> [Required action] The line containing "The start was" marks the end: restate word for word every line from the first line of the entries below through that one.

> [Dataset content]
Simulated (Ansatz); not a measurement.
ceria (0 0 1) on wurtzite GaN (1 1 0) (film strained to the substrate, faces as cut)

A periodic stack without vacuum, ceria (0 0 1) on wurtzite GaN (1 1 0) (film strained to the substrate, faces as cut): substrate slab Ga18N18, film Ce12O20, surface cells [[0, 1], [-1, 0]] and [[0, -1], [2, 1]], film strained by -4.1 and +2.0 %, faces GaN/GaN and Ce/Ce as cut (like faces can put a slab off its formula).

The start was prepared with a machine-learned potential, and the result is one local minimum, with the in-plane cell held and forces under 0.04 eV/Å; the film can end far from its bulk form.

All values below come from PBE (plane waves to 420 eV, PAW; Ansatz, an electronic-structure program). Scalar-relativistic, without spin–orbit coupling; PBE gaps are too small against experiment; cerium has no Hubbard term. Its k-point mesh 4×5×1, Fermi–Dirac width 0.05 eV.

> [Response area]
Simulated (Ansatz); not a measurement.
ceria (0 0 1) on wurtzite GaN (1 1 0) (film strained to the substrate, faces as cut)

A periodic stack without vacuum, ceria (0 0 1) on wurtzite GaN (1 1 0) (film strained to the substrate, faces as cut): substrate slab Ga18N18, film Ce12O20, surface cells [[0, 1], [-1, 0]] and [[0, -1], [2, 1]], film strained by -4.1 and +2.0 %, faces GaN/GaN and Ce/Ce as cut (like faces can put a slab off its formula).

The start was prepared with a machine-learned potential, and the result is one local minimum, with the in-plane cell held and forces under 0.04 eV/Å; the film can end far from its bulk form.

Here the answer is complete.